Data provided →
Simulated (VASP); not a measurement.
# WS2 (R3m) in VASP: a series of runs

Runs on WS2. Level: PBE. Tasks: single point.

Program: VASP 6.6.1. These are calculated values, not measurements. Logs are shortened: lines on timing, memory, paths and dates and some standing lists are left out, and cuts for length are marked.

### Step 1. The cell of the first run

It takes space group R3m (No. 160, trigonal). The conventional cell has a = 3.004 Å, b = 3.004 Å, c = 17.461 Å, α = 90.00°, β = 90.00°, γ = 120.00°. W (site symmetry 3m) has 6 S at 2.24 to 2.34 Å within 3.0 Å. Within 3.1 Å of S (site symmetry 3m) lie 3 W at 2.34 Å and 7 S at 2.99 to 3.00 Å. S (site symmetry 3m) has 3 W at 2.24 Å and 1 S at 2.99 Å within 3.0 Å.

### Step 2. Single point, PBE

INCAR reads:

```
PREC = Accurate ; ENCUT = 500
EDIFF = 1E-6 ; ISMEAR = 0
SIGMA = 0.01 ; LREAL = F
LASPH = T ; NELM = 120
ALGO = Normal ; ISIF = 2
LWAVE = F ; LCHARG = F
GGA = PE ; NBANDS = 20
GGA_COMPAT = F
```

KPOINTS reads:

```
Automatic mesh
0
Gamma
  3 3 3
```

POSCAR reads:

Activity → Please type the entries above out again exactly.

Exercise solution →
Simulated (VASP); not a measurement.
# WS2 (R3m) in VASP: a series of runs

Runs on WS2. Level: PBE. Tasks: single point.

Program: VASP 6.6.1. These are calculated values, not measurements. Logs are shortened: lines on timing, memory, paths and dates and some standing lists are left out, and cuts for length are marked.

### Step 1. The cell of the first run

It takes space group R3m (No. 160, trigonal). The conventional cell has a = 3.004 Å, b = 3.004 Å, c = 17.461 Å, α = 90.00°, β = 90.00°, γ = 120.00°. W (site symmetry 3m) has 6 S at 2.24 to 2.34 Å within 3.0 Å. Within 3.1 Å of S (site symmetry 3m) lie 3 W at 2.34 Å and 7 S at 2.99 to 3.00 Å. S (site symmetry 3m) has 3 W at 2.24 Å and 1 S at 2.99 Å within 3.0 Å.

### Step 2. Single point, PBE

INCAR reads:

```
PREC = Accurate ; ENCUT = 500
EDIFF = 1E-6 ; ISMEAR = 0
SIGMA = 0.01 ; LREAL = F
LASPH = T ; NELM = 120
ALGO = Normal ; ISIF = 2
LWAVE = F ; LCHARG = F
GGA = PE ; NBANDS = 20
GGA_COMPAT = F
```

KPOINTS reads:

```
Automatic mesh
0
Gamma
  3 3 3
```

POSCAR reads:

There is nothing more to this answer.